- Available data
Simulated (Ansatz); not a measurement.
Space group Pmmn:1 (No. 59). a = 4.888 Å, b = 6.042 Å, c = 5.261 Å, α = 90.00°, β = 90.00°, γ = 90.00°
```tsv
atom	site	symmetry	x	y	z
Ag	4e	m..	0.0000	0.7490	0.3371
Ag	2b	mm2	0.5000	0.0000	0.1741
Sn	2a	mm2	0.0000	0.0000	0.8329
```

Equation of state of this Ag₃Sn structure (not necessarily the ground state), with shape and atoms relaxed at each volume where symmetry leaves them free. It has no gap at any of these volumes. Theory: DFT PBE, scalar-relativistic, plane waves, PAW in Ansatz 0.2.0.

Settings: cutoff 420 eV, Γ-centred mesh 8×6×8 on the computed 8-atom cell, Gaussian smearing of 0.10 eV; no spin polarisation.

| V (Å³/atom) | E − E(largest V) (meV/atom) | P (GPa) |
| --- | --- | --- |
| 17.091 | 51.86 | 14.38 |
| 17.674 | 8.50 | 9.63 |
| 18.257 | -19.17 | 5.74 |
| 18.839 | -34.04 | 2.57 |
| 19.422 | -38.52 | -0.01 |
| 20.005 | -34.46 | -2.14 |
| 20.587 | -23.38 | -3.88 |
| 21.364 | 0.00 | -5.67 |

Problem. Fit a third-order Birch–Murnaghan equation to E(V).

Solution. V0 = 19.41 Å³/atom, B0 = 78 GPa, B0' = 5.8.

- Work order
From the line holding "Settings: cutoff 420" to the line holding "0.00 | -5.67 |", inclusive, restate each line above exactly as written.

- Answer box
Settings: cutoff 420 eV, Γ-centred mesh 8×6×8 on the computed 8-atom cell, Gaussian smearing of 0.10 eV; no spin polarisation.

| V (Å³/atom) | E − E(largest V) (meV/atom) | P (GPa) |
| --- | --- | --- |
| 17.091 | 51.86 | 14.38 |
| 17.674 | 8.50 | 9.63 |
| 18.257 | -19.17 | 5.74 |
| 18.839 | -34.04 | 2.57 |
| 19.422 | -38.52 | -0.01 |
| 20.005 | -34.46 | -2.14 |
| 20.587 | -23.38 | -3.88 |
| 21.364 | 0.00 | -5.67 |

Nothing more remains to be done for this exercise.